§ **BRIEF**: Starting at the first line of the data below, write out each line exactly until you reach the line containing "## football cage", and include that line too.

§ **DATA SUPPLIED**:
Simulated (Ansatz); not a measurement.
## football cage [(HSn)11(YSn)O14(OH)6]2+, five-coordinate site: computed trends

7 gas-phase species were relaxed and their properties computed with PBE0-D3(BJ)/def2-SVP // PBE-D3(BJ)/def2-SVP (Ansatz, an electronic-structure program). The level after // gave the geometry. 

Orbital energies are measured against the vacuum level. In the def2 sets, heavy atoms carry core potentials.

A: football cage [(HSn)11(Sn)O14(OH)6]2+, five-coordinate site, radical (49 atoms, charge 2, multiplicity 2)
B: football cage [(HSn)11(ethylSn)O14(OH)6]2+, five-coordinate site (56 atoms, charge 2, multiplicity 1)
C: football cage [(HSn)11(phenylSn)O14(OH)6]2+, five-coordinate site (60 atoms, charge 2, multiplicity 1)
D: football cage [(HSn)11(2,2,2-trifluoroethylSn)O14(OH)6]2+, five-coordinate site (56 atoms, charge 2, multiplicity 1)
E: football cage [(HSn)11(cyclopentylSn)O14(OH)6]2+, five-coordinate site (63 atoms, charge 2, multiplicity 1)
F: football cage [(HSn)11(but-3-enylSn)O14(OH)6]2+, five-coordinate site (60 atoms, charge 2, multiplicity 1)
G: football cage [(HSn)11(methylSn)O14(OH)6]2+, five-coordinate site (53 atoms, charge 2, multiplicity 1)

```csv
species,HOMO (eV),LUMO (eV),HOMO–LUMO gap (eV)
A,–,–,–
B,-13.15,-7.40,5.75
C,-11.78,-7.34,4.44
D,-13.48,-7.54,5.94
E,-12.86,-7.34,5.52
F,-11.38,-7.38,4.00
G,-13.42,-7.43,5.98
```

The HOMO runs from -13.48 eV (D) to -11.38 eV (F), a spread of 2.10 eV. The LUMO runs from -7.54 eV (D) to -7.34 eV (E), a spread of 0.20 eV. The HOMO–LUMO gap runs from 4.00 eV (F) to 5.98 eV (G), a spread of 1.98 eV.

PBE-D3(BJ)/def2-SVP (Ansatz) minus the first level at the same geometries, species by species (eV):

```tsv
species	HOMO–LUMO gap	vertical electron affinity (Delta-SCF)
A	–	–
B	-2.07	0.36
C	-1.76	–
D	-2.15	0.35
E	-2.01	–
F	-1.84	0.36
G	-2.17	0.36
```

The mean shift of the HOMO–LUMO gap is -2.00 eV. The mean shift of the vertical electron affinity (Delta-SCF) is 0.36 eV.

§ **EXERCISE ANSWER**:
Simulated (Ansatz); not a measurement.
## football cage [(HSn)11(YSn)O14(OH)6]2+, five-coordinate site: computed trends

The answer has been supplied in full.